■ Work order
Here is a listing; restate all of it exactly.

■ Extracted records
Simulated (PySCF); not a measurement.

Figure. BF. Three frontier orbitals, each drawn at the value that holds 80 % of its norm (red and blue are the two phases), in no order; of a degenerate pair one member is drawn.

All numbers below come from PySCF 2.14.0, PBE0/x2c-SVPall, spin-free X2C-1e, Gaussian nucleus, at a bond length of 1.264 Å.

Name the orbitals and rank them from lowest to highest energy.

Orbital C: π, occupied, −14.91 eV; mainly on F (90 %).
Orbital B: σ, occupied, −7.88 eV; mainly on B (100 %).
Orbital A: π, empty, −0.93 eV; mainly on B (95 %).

■ Written response
Simulated (PySCF); not a measurement.

Figure. BF. Three frontier orbitals, each drawn at the value that holds 80 % of its norm (red and blue are the two phases), in no order; of a degenerate pair one member is drawn.

All numbers below come from PySCF 2.14.0, PBE0/x2c-SVPall, spin-free X2C-1e, Gaussian nucleus, at a bond length of 1.264 Å.

Name the orbitals and rank them from lowest to highest energy.

Orbital C: π, occupied, −14.91 eV; mainly on F (90 %).
Orbital B: σ, occupied, −7.88 eV; mainly on B (100 %).
Orbital A: π, empty, −0.93 eV; mainly on B (95 %).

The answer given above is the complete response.